### [Assigned task]
Starting at the first line of the records below, transcribe each line exactly, ending with the line that contains "D3(bj) for b3lyp.".

### [Given information]
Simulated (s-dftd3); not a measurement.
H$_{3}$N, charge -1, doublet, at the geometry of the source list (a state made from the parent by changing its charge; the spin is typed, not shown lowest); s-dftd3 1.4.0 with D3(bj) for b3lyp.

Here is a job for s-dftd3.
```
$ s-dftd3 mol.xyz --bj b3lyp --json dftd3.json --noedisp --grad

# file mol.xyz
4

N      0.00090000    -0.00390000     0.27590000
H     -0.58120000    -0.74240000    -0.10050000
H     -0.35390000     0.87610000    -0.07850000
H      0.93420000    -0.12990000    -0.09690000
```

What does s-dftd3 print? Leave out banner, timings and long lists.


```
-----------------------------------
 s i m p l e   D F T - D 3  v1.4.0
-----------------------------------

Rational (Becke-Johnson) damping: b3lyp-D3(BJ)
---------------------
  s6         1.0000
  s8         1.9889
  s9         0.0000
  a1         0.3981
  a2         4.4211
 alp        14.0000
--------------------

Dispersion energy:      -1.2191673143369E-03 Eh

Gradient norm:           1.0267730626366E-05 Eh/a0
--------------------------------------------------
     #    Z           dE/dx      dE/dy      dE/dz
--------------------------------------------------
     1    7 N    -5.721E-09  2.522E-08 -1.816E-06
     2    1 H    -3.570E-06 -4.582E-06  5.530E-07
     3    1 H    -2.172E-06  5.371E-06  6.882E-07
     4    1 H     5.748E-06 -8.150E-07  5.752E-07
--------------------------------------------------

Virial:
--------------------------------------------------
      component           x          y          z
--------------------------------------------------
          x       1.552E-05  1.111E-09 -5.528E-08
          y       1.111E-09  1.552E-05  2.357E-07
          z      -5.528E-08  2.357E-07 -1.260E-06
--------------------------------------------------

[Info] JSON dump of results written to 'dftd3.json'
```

### [Task result]
Simulated (s-dftd3); not a measurement.
H$_{3}$N, charge -1, doublet, at the geometry of the source list (a state made from the parent by changing its charge; the spin is typed, not shown lowest); s-dftd3 1.4.0 with D3(bj) for b3lyp.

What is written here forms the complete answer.